[Study material Boundary: Start]

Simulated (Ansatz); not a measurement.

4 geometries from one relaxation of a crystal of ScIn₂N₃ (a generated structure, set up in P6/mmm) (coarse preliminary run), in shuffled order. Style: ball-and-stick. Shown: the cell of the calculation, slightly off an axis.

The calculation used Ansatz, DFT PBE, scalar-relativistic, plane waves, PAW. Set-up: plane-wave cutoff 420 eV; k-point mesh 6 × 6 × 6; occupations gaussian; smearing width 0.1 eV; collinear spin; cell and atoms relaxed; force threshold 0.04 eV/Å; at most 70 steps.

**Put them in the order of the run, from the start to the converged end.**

[Study material Boundary: End]

» Activity:
Please output the complete listing without any alteration.

» Exercise result:
Simulated (Ansatz); not a measurement.

4 geometries from one relaxation of a crystal of ScIn₂N₃ (a generated structure, set up in P6/mmm) (coarse preliminary run), in shuffled order. Style: ball-and-stick. Shown: the cell of the calculation, slightly off an axis.

The calculation used Ansatz, DFT PBE, scalar-relativistic, plane waves, PAW. Set-up: plane-wave cutoff 420 eV; k-point mesh 6 × 6 × 6; occupations gaussian; smearing width 0.1 eV; collinear spin; cell and atoms relaxed; force threshold 0.04 eV/Å; at most 70 steps.

**Put them in the order of the run, from the start to the converged end.**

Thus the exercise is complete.